- **Work instruction**:
Copy out exactly the lines from the start of the data to the line containing "## (1) Starting point". Include both.

━━━━━ Given information ━━━━━

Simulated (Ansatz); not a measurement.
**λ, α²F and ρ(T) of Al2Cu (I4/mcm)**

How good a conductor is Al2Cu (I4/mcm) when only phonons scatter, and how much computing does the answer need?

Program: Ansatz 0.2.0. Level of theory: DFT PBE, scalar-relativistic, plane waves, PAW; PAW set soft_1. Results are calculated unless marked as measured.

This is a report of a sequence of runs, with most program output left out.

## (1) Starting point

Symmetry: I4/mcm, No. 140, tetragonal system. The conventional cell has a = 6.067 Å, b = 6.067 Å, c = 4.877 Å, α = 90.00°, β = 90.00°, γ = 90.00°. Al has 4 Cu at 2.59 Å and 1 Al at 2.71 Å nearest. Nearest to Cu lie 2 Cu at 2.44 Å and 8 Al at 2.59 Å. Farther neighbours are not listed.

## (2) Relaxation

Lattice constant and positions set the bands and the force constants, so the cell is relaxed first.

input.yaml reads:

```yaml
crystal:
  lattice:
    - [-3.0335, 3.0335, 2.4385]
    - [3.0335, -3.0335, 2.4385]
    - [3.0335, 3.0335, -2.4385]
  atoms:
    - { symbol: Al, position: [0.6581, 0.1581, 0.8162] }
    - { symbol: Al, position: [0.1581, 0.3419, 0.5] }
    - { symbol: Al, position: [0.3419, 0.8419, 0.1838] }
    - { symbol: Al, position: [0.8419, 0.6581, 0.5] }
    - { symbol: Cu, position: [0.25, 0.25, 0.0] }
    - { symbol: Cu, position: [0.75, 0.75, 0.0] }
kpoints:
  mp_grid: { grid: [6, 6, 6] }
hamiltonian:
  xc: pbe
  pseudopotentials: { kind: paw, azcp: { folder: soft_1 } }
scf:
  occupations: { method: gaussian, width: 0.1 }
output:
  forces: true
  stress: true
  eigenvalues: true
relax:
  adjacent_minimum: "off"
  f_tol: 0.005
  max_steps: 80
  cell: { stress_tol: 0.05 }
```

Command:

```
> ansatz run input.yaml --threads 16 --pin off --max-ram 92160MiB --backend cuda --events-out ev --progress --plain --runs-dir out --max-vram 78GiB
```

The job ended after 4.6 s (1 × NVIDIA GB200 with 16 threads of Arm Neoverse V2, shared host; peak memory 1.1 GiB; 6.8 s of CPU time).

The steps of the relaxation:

━━━━━

- **Answer area**:
Simulated (Ansatz); not a measurement.
**λ, α²F and ρ(T) of Al2Cu (I4/mcm)**

How good a conductor is Al2Cu (I4/mcm) when only phonons scatter, and how much computing does the answer need?

Program: Ansatz 0.2.0. Level of theory: DFT PBE, scalar-relativistic, plane waves, PAW; PAW set soft_1. Results are calculated unless marked as measured.

This is a report of a sequence of runs, with most program output left out.

## (1) Starting point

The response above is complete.